:: Assigned task ::
Please restate the data word for word, leaving out no line.

##### Dataset excerpts

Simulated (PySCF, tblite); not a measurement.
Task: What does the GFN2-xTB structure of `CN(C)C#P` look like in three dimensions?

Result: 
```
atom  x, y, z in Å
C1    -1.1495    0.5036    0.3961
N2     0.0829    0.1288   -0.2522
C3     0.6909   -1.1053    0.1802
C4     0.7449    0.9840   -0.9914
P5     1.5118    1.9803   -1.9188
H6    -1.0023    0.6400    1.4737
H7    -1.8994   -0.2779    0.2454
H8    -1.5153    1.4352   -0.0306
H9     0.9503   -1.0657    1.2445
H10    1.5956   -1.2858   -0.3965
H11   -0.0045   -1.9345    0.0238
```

##########

:: Answer space ::
Simulated (PySCF, tblite); not a measurement.
Task: What does the GFN2-xTB structure of `CN(C)C#P` look like in three dimensions?

Result: 
```
atom  x, y, z in Å
C1    -1.1495    0.5036    0.3961
N2     0.0829    0.1288   -0.2522
C3     0.6909   -1.1053    0.1802
C4     0.7449    0.9840   -0.9914
P5     1.5118    1.9803   -1.9188
H6    -1.0023    0.6400    1.4737
H7    -1.8994   -0.2779    0.2454
H8    -1.5153    1.4352   -0.0306
H9     0.9503   -1.0657    1.2445
H10    1.5956   -1.2858   -0.3965
H11   -0.0045   -1.9345    0.0238
```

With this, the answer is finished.